■ WORK ITEM
Copy exactly the lines of the material below that run from the one containing "The starting structures" through the one containing "normal of (100)**". Copy no other lines.

■ MATERIAL SHOWN
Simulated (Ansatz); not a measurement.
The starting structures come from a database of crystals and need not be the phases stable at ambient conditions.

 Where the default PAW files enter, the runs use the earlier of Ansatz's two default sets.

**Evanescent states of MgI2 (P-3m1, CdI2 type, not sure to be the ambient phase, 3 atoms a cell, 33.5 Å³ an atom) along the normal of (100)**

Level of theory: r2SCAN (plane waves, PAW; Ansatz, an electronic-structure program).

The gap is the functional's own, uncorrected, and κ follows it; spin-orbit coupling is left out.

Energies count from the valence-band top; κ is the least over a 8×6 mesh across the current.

■ EXERCISE RESPONSE
The starting structures come from a database of crystals and need not be the phases stable at ambient conditions.

 Where the default PAW files enter, the runs use the earlier of Ansatz's two default sets.

**Evanescent states of MgI2 (P-3m1, CdI2 type, not sure to be the ambient phase, 3 atoms a cell, 33.5 Å³ an atom) along the normal of (100)**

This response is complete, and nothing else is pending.